═══ Data extract ═══

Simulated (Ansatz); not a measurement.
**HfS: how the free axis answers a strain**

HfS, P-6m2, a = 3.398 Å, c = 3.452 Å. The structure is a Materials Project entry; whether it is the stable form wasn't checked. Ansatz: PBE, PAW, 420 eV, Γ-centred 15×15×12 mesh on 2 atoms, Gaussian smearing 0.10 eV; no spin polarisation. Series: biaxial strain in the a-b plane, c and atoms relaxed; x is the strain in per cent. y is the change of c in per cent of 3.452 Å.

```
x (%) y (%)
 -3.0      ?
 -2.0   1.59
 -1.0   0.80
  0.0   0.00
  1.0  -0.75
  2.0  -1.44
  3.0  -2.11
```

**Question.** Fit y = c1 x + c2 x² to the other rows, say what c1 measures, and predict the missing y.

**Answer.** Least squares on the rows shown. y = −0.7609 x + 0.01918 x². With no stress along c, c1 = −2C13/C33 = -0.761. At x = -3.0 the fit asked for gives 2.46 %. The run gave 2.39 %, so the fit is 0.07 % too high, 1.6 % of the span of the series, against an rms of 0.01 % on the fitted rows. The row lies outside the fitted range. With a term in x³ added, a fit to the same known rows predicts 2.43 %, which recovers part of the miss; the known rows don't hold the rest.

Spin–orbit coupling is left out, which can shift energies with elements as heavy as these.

═══

Work request
Produce only the lines from the line containing "the missing y." through the line containing "hold the rest.", inclusive of both, exactly as they stand in the entries above.

Response
**Question.** Fit y = c1 x + c2 x² to the other rows, say what c1 measures, and predict the missing y.

**Answer.** Least squares on the rows shown. y = −0.7609 x + 0.01918 x². With no stress along c, c1 = −2C13/C33 = -0.761. At x = -3.0 the fit asked for gives 2.46 %. The run gave 2.39 %, so the fit is 0.07 % too high, 1.6 % of the span of the series, against an rms of 0.01 % on the fitted rows. The row lies outside the fitted range. With a term in x³ added, a fit to the same known rows predicts 2.43 %, which recovers part of the miss; the known rows don't hold the rest.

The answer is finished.